*Supplied material*
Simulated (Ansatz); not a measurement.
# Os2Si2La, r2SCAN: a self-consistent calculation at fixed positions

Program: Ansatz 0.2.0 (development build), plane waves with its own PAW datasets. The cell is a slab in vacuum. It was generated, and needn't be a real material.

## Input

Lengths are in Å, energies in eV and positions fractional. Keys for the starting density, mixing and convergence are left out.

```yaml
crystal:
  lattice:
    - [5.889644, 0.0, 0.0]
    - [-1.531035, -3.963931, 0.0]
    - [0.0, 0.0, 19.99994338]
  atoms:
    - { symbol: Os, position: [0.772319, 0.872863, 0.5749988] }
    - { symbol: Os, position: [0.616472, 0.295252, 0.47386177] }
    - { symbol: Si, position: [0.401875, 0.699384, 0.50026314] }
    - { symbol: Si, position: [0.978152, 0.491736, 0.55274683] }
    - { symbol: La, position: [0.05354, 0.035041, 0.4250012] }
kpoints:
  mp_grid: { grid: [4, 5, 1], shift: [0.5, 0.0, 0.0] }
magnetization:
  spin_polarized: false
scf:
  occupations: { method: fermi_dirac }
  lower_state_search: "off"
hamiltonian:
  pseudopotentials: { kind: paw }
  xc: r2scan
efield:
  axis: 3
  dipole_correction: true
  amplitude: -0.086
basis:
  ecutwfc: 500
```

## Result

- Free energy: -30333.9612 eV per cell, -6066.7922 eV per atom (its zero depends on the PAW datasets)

*Activity*
Reproduce verbatim the range of lines that opens the records and closes with the line containing "Lengths are in". Omit everything after it.

*Task output*
Simulated (Ansatz); not a measurement.
# Os2Si2La, r2SCAN: a self-consistent calculation at fixed positions

Program: Ansatz 0.2.0 (development build), plane waves with its own PAW datasets. The cell is a slab in vacuum. It was generated, and needn't be a real material.

## Input

Lengths are in Å, energies in eV and positions fractional. Keys for the starting density, mixing and convergence are left out.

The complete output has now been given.